[WORK REQUEST] Each entry needs to be duplicated exactly.

[RECORDED DATA]
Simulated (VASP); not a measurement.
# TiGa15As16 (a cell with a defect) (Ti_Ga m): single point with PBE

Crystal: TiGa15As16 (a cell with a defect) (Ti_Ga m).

[PROBLEM SOLUTION]
Simulated (VASP); not a measurement.
# TiGa15As16 (a cell with a defect) (Ti_Ga m): single point with PBE

Crystal: TiGa15As16 (a cell with a defect) (Ti_Ga m).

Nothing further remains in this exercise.